Begin at the top of the following data. Copy each line exactly until you have copied the line containing "Gaps on the".

● ● ● ● ●

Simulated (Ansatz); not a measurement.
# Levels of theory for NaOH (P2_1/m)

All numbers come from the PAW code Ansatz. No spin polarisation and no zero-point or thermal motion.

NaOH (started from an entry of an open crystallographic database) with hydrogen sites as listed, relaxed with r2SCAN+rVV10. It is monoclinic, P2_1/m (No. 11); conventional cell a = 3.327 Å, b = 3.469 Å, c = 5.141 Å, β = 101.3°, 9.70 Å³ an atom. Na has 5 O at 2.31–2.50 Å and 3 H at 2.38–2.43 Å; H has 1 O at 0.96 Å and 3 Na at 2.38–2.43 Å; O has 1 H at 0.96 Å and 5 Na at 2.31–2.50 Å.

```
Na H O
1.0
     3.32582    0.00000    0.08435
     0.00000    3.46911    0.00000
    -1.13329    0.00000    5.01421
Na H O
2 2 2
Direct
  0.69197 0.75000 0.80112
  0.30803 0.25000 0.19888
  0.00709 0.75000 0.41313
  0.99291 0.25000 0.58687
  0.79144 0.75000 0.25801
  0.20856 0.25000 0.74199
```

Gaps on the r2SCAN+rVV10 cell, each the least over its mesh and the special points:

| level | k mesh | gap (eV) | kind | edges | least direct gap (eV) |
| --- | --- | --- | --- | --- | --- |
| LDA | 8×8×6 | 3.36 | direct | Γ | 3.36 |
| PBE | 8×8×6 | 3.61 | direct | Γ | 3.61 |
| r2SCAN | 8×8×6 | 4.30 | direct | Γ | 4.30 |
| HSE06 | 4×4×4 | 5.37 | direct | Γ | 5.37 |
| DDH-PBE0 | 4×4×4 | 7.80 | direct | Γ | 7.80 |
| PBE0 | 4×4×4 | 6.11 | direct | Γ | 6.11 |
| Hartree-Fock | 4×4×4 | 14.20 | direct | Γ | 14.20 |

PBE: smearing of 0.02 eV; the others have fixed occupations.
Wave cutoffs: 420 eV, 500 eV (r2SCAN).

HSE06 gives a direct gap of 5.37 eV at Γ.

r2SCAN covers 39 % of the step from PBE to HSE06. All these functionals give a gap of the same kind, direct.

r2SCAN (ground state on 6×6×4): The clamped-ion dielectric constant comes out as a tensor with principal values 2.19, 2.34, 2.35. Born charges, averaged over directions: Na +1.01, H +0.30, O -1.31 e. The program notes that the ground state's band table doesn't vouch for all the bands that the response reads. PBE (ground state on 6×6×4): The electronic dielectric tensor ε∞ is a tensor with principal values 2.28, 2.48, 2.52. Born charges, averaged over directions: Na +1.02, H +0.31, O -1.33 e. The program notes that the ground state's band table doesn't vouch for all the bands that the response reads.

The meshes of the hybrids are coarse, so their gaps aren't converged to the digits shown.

● ● ● ● ●

→ Answer section
Simulated (Ansatz); not a measurement.
# Levels of theory for NaOH (P2_1/m)

All numbers come from the PAW code Ansatz. No spin polarisation and no zero-point or thermal motion.

NaOH (started from an entry of an open crystallographic database) with hydrogen sites as listed, relaxed with r2SCAN+rVV10. It is monoclinic, P2_1/m (No. 11); conventional cell a = 3.327 Å, b = 3.469 Å, c = 5.141 Å, β = 101.3°, 9.70 Å³ an atom. Na has 5 O at 2.31–2.50 Å and 3 H at 2.38–2.43 Å; H has 1 O at 0.96 Å and 3 Na at 2.38–2.43 Å; O has 1 H at 0.96 Å and 5 Na at 2.31–2.50 Å.

```
Na H O
1.0
     3.32582    0.00000    0.08435
     0.00000    3.46911    0.00000
    -1.13329    0.00000    5.01421
Na H O
2 2 2
Direct
  0.69197 0.75000 0.80112
  0.30803 0.25000 0.19888
  0.00709 0.75000 0.41313
  0.99291 0.25000 0.58687
  0.79144 0.75000 0.25801
  0.20856 0.25000 0.74199
```

Gaps on the r2SCAN+rVV10 cell, each the least over its mesh and the special points:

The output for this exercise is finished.